### Data extracts
--------------------------------------------------

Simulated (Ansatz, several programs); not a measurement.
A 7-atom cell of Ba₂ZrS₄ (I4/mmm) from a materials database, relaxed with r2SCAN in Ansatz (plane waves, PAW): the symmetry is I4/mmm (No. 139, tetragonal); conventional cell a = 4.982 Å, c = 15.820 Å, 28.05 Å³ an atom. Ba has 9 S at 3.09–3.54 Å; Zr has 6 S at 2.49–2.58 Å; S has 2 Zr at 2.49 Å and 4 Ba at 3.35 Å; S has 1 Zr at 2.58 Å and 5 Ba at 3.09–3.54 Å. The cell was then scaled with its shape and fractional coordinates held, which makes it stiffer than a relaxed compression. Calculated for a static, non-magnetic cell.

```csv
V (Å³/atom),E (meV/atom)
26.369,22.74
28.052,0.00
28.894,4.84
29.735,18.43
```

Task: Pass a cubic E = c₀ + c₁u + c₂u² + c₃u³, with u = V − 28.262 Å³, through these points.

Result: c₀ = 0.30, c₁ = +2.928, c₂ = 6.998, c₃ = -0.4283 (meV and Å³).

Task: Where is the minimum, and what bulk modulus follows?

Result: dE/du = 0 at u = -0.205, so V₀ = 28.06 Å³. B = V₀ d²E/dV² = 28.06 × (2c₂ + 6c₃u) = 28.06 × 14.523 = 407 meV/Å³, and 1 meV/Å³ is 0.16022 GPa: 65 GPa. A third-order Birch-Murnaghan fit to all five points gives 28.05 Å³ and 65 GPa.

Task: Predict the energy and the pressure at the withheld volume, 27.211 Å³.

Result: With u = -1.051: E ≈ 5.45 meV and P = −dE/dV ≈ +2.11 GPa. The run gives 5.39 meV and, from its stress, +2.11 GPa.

--------------------------------------------------

Beginning of the records through the line with "Task: Predict the": return that span exactly and stop there.

Simulated (Ansatz, several programs); not a measurement.
A 7-atom cell of Ba₂ZrS₄ (I4/mmm) from a materials database, relaxed with r2SCAN in Ansatz (plane waves, PAW): the symmetry is I4/mmm (No. 139, tetragonal); conventional cell a = 4.982 Å, c = 15.820 Å, 28.05 Å³ an atom. Ba has 9 S at 3.09–3.54 Å; Zr has 6 S at 2.49–2.58 Å; S has 2 Zr at 2.49 Å and 4 Ba at 3.35 Å; S has 1 Zr at 2.58 Å and 5 Ba at 3.09–3.54 Å. The cell was then scaled with its shape and fractional coordinates held, which makes it stiffer than a relaxed compression. Calculated for a static, non-magnetic cell.

```csv
V (Å³/atom),E (meV/atom)
26.369,22.74
28.052,0.00
28.894,4.84
29.735,18.43
```

Task: Pass a cubic E = c₀ + c₁u + c₂u² + c₃u³, with u = V − 28.262 Å³, through these points.

Result: c₀ = 0.30, c₁ = +2.928, c₂ = 6.998, c₃ = -0.4283 (meV and Å³).

Task: Where is the minimum, and what bulk modulus follows?

Result: dE/du = 0 at u = -0.205, so V₀ = 28.06 Å³. B = V₀ d²E/dV² = 28.06 × (2c₂ + 6c₃u) = 28.06 × 14.523 = 407 meV/Å³, and 1 meV/Å³ is 0.16022 GPa: 65 GPa. A third-order Birch-Murnaghan fit to all five points gives 28.05 Å³ and 65 GPa.

Task: Predict the energy and the pressure at the withheld volume, 27.211 Å³.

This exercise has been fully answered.